**DATA FOR ANALYSIS:**
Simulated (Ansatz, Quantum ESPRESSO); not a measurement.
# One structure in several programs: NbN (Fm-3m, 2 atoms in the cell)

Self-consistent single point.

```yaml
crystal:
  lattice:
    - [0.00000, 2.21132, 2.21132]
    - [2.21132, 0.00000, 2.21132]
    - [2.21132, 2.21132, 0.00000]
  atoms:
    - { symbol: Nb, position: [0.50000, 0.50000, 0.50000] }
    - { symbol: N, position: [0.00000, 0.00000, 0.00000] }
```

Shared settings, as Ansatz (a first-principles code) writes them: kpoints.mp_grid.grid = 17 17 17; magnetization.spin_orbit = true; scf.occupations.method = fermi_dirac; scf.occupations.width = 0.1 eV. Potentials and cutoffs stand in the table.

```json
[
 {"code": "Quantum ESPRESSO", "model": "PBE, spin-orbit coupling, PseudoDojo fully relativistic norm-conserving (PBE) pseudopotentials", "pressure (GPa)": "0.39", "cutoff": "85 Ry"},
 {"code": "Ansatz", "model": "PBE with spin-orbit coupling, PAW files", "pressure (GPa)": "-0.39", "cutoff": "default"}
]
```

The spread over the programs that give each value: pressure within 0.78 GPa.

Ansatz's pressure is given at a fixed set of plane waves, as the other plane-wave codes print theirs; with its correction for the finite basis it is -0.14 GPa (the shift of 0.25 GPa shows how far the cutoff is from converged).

**WORK TASK:**
Write out all the records again, exactly as they appear.

**RESPONSE:**
Simulated (Ansatz, Quantum ESPRESSO); not a measurement.
# One structure in several programs: NbN (Fm-3m, 2 atoms in the cell)

Self-consistent single point.

```yaml
crystal:
  lattice:
    - [0.00000, 2.21132, 2.21132]
    - [2.21132, 0.00000, 2.21132]
    - [2.21132, 2.21132, 0.00000]
  atoms:
    - { symbol: Nb, position: [0.50000, 0.50000, 0.50000] }
    - { symbol: N, position: [0.00000, 0.00000, 0.00000] }
```

Shared settings, as Ansatz (a first-principles code) writes them: kpoints.mp_grid.grid = 17 17 17; magnetization.spin_orbit = true; scf.occupations.method = fermi_dirac; scf.occupations.width = 0.1 eV. Potentials and cutoffs stand in the table.

```json
[
 {"code": "Quantum ESPRESSO", "model": "PBE, spin-orbit coupling, PseudoDojo fully relativistic norm-conserving (PBE) pseudopotentials", "pressure (GPa)": "0.39", "cutoff": "85 Ry"},
 {"code": "Ansatz", "model": "PBE with spin-orbit coupling, PAW files", "pressure (GPa)": "-0.39", "cutoff": "default"}
]
```

The spread over the programs that give each value: pressure within 0.78 GPa.

Ansatz's pressure is given at a fixed set of plane waves, as the other plane-wave codes print theirs; with its correction for the finite basis it is -0.14 GPa (the shift of 0.25 GPa shows how far the cutoff is from converged).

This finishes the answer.